• DATA EXCERPTS

───

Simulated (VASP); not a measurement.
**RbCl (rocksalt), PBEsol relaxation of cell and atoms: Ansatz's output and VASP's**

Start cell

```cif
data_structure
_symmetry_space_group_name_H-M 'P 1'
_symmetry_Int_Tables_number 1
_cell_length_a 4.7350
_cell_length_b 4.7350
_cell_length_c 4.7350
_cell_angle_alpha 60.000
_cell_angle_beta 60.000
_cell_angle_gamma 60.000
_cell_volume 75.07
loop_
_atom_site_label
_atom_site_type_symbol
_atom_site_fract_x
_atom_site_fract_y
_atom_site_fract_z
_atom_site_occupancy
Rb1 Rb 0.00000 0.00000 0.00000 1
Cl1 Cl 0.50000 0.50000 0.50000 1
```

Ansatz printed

───

• REQUIREMENT
Copy the data above exactly. Every line must be included.

• ANSWER SECTION
Simulated (VASP); not a measurement.
**RbCl (rocksalt), PBEsol relaxation of cell and atoms: Ansatz's output and VASP's**

Start cell

```cif
data_structure
_symmetry_space_group_name_H-M 'P 1'
_symmetry_Int_Tables_number 1
_cell_length_a 4.7350
_cell_length_b 4.7350
_cell_length_c 4.7350
_cell_angle_alpha 60.000
_cell_angle_beta 60.000
_cell_angle_gamma 60.000
_cell_volume 75.07
loop_
_atom_site_label
_atom_site_type_symbol
_atom_site_fract_x
_atom_site_fract_y
_atom_site_fract_z
_atom_site_occupancy
Rb1 Rb 0.00000 0.00000 0.00000 1
Cl1 Cl 0.50000 0.50000 0.50000 1
```

Ansatz printed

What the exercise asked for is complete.